* **ASSIGNMENT**
From the first line to the last, retype the data below exactly.

* **GIVEN ENTRIES**
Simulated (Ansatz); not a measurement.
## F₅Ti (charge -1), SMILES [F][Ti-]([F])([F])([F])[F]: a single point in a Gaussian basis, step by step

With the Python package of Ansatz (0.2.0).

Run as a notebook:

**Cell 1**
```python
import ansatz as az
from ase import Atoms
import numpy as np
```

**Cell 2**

* **ANSWER AREA**
Simulated (Ansatz); not a measurement.
## F₅Ti (charge -1), SMILES [F][Ti-]([F])([F])([F])[F]: a single point in a Gaussian basis, step by step

With the Python package of Ansatz (0.2.0).

Run as a notebook:

**Cell 1**
```python
import ansatz as az
from ase import Atoms
import numpy as np
```

**Cell 2**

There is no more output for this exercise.